#### [DATASET EXCERPTS]
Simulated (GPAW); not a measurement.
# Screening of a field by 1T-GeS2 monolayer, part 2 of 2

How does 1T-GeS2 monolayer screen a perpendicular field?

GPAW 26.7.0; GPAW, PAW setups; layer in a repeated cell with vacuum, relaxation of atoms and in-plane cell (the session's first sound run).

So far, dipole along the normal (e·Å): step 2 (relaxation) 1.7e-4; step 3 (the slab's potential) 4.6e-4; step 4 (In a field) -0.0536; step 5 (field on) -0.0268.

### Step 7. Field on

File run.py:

#### [WORK INSTRUCTION]
Reproduce the whole listing word for word.

#### [SOLUTION]
Simulated (GPAW); not a measurement.
# Screening of a field by 1T-GeS2 monolayer, part 2 of 2

How does 1T-GeS2 monolayer screen a perpendicular field?

GPAW 26.7.0; GPAW, PAW setups; layer in a repeated cell with vacuum, relaxation of atoms and in-plane cell (the session's first sound run).

So far, dipole along the normal (e·Å): step 2 (relaxation) 1.7e-4; step 3 (the slab's potential) 4.6e-4; step 4 (In a field) -0.0536; step 5 (field on) -0.0268.

### Step 7. Field on

File run.py:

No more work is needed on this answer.